ACTIVITY:
Reproduce the records below exactly, but only between the lines holding "volume (Å³) |" and "-4.28 | 199.93 |", inclusive.

DATASET CONTENT:
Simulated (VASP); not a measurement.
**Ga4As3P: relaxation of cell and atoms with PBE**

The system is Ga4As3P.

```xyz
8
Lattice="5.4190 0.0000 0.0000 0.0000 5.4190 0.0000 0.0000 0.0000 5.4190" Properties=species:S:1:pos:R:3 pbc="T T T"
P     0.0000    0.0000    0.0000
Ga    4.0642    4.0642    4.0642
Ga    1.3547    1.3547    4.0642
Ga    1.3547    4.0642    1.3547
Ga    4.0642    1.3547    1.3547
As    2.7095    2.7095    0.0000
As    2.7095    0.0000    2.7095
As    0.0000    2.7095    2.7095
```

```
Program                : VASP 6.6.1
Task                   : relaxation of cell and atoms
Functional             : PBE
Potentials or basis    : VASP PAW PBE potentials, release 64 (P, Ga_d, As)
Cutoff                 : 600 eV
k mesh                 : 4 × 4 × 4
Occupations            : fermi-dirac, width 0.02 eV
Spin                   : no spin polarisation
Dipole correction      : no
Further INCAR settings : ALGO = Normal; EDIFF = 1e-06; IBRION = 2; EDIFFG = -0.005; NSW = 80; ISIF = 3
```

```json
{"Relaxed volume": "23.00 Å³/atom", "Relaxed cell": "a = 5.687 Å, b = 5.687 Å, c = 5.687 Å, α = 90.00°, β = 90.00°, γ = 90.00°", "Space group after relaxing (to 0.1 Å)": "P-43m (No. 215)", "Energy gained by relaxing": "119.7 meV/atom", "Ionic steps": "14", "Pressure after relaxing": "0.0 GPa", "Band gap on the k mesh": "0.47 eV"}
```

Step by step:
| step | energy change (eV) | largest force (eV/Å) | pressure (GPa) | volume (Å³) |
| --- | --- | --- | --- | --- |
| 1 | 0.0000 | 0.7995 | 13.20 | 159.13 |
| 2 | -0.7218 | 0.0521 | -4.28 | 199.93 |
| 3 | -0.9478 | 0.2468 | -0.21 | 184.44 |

EXERCISE ANSWER:
| step | energy change (eV) | largest force (eV/Å) | pressure (GPa) | volume (Å³) |
| --- | --- | --- | --- | --- |
| 1 | 0.0000 | 0.7995 | 13.20 | 159.13 |
| 2 | -0.7218 | 0.0521 | -4.28 | 199.93 |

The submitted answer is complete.